* **Data for analysis**
::::

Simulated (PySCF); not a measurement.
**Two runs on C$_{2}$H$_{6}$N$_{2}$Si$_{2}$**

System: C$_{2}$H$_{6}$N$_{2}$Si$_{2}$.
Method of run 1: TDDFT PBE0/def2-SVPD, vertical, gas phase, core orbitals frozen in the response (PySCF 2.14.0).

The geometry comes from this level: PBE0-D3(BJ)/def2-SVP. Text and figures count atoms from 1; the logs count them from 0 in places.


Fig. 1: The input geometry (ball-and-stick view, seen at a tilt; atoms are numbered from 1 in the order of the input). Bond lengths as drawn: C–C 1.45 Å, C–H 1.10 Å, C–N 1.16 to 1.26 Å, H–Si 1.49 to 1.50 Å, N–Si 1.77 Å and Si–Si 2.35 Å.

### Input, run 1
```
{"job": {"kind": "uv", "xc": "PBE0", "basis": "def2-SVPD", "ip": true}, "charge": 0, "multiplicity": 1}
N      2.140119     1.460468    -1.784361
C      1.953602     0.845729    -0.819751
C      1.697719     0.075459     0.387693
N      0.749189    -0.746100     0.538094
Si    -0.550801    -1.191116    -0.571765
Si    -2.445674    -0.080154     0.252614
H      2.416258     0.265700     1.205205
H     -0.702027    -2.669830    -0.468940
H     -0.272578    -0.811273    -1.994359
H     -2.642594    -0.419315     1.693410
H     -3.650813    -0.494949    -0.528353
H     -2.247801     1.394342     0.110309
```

::::

* **Work order**
Set the entries down again precisely as they were given.

* **Task solution**
Simulated (PySCF); not a measurement.
**Two runs on C$_{2}$H$_{6}$N$_{2}$Si$_{2}$**

System: C$_{2}$H$_{6}$N$_{2}$Si$_{2}$.
Method of run 1: TDDFT PBE0/def2-SVPD, vertical, gas phase, core orbitals frozen in the response (PySCF 2.14.0).

The geometry comes from this level: PBE0-D3(BJ)/def2-SVP. Text and figures count atoms from 1; the logs count them from 0 in places.


Fig. 1: The input geometry (ball-and-stick view, seen at a tilt; atoms are numbered from 1 in the order of the input). Bond lengths as drawn: C–C 1.45 Å, C–H 1.10 Å, C–N 1.16 to 1.26 Å, H–Si 1.49 to 1.50 Å, N–Si 1.77 Å and Si–Si 2.35 Å.

### Input, run 1
```
{"job": {"kind": "uv", "xc": "PBE0", "basis": "def2-SVPD", "ip": true}, "charge": 0, "multiplicity": 1}
N      2.140119     1.460468    -1.784361
C      1.953602     0.845729    -0.819751
C      1.697719     0.075459     0.387693
N      0.749189    -0.746100     0.538094
Si    -0.550801    -1.191116    -0.571765
Si    -2.445674    -0.080154     0.252614
H      2.416258     0.265700     1.205205
H     -0.702027    -2.669830    -0.468940
H     -0.272578    -0.811273    -1.994359
H     -2.642594    -0.419315     1.693410
H     -3.650813    -0.494949    -0.528353
H     -2.247801     1.394342     0.110309
```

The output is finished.